----- Records supplied

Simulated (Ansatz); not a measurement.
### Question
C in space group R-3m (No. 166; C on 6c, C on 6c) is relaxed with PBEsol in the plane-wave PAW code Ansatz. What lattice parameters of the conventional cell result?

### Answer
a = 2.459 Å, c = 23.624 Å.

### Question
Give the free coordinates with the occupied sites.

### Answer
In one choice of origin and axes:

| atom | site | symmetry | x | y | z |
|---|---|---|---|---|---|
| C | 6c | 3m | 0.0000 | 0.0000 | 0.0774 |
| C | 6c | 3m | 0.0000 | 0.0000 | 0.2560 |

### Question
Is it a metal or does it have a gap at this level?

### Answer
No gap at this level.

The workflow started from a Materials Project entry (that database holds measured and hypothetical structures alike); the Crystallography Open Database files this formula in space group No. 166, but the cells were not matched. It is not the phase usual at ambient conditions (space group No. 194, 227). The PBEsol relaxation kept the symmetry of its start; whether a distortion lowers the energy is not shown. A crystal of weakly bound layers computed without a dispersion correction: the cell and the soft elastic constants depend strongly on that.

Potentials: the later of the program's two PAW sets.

----------

_Work item_
The full listing must be copied exactly, every line included.

_Task result_
Simulated (Ansatz); not a measurement.
### Question
C in space group R-3m (No. 166; C on 6c, C on 6c) is relaxed with PBEsol in the plane-wave PAW code Ansatz. What lattice parameters of the conventional cell result?

### Answer
a = 2.459 Å, c = 23.624 Å.

### Question
Give the free coordinates with the occupied sites.

### Answer
In one choice of origin and axes:

| atom | site | symmetry | x | y | z |
|---|---|---|---|---|---|
| C | 6c | 3m | 0.0000 | 0.0000 | 0.0774 |
| C | 6c | 3m | 0.0000 | 0.0000 | 0.2560 |

### Question
Is it a metal or does it have a gap at this level?

### Answer
No gap at this level.

The workflow started from a Materials Project entry (that database holds measured and hypothetical structures alike); the Crystallography Open Database files this formula in space group No. 166, but the cells were not matched. It is not the phase usual at ambient conditions (space group No. 194, 227). The PBEsol relaxation kept the symmetry of its start; whether a distortion lowers the energy is not shown. A crystal of weakly bound layers computed without a dispersion correction: the cell and the soft elastic constants depend strongly on that.

Potentials: the later of the program's two PAW sets.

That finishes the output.